→ **DATA EXTRACTS**:
□ □ □ □ □ □ □

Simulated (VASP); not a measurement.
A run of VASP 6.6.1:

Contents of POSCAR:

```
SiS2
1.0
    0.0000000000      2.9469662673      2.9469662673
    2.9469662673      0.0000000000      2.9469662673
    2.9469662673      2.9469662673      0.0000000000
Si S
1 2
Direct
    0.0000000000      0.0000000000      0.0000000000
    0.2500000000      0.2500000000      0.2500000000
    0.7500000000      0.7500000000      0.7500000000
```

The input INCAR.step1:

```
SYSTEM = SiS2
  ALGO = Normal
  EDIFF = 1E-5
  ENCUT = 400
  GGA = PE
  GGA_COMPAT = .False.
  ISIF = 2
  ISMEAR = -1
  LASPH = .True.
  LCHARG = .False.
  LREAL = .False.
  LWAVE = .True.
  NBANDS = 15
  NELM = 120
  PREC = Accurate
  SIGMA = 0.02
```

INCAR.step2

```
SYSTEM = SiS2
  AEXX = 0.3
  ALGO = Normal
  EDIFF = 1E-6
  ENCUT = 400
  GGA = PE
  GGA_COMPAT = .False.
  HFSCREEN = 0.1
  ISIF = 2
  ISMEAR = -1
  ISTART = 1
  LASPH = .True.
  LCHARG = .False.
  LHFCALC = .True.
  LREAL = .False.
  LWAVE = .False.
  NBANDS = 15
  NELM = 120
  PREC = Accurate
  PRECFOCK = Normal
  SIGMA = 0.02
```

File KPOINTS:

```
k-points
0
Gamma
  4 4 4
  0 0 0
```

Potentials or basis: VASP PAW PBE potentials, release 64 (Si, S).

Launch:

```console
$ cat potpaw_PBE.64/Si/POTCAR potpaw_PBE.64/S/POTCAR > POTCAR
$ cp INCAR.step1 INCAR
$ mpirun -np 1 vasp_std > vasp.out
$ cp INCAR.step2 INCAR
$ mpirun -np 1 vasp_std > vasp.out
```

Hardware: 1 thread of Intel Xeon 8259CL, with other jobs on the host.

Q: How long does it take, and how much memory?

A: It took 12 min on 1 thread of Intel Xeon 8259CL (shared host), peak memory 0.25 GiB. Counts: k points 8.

□ □ □ □ □ □ □

Retype every line up to and including the one that contains "Q: How long", beginning at the first line of the records, with no edits.

→ **EXERCISE SOLUTION**:
Simulated (VASP); not a measurement.
A run of VASP 6.6.1:

Contents of POSCAR:

```
SiS2
1.0
    0.0000000000      2.9469662673      2.9469662673
    2.9469662673      0.0000000000      2.9469662673
    2.9469662673      2.9469662673      0.0000000000
Si S
1 2
Direct
    0.0000000000      0.0000000000      0.0000000000
    0.2500000000      0.2500000000      0.2500000000
    0.7500000000      0.7500000000      0.7500000000
```

The input INCAR.step1:

```
SYSTEM = SiS2
  ALGO = Normal
  EDIFF = 1E-5
  ENCUT = 400
  GGA = PE
  GGA_COMPAT = .False.
  ISIF = 2
  ISMEAR = -1
  LASPH = .True.
  LCHARG = .False.
  LREAL = .False.
  LWAVE = .True.
  NBANDS = 15
  NELM = 120
  PREC = Accurate
  SIGMA = 0.02
```

INCAR.step2

```
SYSTEM = SiS2
  AEXX = 0.3
  ALGO = Normal
  EDIFF = 1E-6
  ENCUT = 400
  GGA = PE
  GGA_COMPAT = .False.
  HFSCREEN = 0.1
  ISIF = 2
  ISMEAR = -1
  ISTART = 1
  LASPH = .True.
  LCHARG = .False.
  LHFCALC = .True.
  LREAL = .False.
  LWAVE = .False.
  NBANDS = 15
  NELM = 120
  PREC = Accurate
  PRECFOCK = Normal
  SIGMA = 0.02
```

File KPOINTS:

```
k-points
0
Gamma
  4 4 4
  0 0 0
```

Potentials or basis: VASP PAW PBE potentials, release 64 (Si, S).

Launch:

```console
$ cat potpaw_PBE.64/Si/POTCAR potpaw_PBE.64/S/POTCAR > POTCAR
$ cp INCAR.step1 INCAR
$ mpirun -np 1 vasp_std > vasp.out
$ cp INCAR.step2 INCAR
$ mpirun -np 1 vasp_std > vasp.out
```

Hardware: 1 thread of Intel Xeon 8259CL, with other jobs on the host.

Q: How long does it take, and how much memory?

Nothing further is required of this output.